Work request:
Please retype the material beneath this task exactly, starting with its first line and finishing with the line containing "- Spin: not polarised".

Record excerpts:
━━━━
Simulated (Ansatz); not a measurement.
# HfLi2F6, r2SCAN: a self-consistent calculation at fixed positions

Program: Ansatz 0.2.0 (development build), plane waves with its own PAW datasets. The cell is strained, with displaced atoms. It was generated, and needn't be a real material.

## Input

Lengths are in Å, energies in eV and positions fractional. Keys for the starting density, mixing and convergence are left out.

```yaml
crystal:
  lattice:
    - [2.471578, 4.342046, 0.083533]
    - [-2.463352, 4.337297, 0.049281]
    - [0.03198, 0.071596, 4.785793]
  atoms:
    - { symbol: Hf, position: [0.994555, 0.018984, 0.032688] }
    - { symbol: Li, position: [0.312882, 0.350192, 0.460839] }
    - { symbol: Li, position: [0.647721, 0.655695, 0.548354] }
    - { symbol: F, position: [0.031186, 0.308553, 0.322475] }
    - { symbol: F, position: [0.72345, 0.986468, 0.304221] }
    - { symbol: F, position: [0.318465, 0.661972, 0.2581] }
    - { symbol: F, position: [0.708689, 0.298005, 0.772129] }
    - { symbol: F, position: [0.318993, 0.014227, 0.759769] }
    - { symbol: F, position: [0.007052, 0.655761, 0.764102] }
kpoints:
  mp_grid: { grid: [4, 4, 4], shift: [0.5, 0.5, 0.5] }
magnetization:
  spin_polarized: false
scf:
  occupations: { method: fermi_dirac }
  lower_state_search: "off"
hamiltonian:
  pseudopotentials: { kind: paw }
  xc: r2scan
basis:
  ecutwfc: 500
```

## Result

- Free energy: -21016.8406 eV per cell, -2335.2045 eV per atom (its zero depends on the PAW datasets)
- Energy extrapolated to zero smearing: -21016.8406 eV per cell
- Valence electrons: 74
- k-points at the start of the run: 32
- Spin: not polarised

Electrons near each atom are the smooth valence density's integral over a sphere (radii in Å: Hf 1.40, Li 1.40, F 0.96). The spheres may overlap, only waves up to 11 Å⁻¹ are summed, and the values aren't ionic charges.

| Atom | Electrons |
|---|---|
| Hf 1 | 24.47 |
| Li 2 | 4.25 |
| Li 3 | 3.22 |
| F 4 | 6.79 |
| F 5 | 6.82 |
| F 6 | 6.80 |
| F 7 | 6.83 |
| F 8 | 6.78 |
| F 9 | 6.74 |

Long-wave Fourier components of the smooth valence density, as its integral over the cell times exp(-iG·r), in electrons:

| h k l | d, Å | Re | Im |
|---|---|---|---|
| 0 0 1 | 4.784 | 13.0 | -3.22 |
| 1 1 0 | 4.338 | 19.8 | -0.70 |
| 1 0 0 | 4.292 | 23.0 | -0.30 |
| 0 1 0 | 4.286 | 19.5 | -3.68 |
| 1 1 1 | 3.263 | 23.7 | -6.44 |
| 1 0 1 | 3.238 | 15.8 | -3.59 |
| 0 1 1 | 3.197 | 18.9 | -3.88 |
━━━━

Written answer:
Simulated (Ansatz); not a measurement.
# HfLi2F6, r2SCAN: a self-consistent calculation at fixed positions

Program: Ansatz 0.2.0 (development build), plane waves with its own PAW datasets. The cell is strained, with displaced atoms. It was generated, and needn't be a real material.

## Input

Lengths are in Å, energies in eV and positions fractional. Keys for the starting density, mixing and convergence are left out.

```yaml
crystal:
  lattice:
    - [2.471578, 4.342046, 0.083533]
    - [-2.463352, 4.337297, 0.049281]
    - [0.03198, 0.071596, 4.785793]
  atoms:
    - { symbol: Hf, position: [0.994555, 0.018984, 0.032688] }
    - { symbol: Li, position: [0.312882, 0.350192, 0.460839] }
    - { symbol: Li, position: [0.647721, 0.655695, 0.548354] }
    - { symbol: F, position: [0.031186, 0.308553, 0.322475] }
    - { symbol: F, position: [0.72345, 0.986468, 0.304221] }
    - { symbol: F, position: [0.318465, 0.661972, 0.2581] }
    - { symbol: F, position: [0.708689, 0.298005, 0.772129] }
    - { symbol: F, position: [0.318993, 0.014227, 0.759769] }
    - { symbol: F, position: [0.007052, 0.655761, 0.764102] }
kpoints:
  mp_grid: { grid: [4, 4, 4], shift: [0.5, 0.5, 0.5] }
magnetization:
  spin_polarized: false
scf:
  occupations: { method: fermi_dirac }
  lower_state_search: "off"
hamiltonian:
  pseudopotentials: { kind: paw }
  xc: r2scan
basis:
  ecutwfc: 500
```

## Result

- Free energy: -21016.8406 eV per cell, -2335.2045 eV per atom (its zero depends on the PAW datasets)
- Energy extrapolated to zero smearing: -21016.8406 eV per cell
- Valence electrons: 74
- k-points at the start of the run: 32
- Spin: not polarised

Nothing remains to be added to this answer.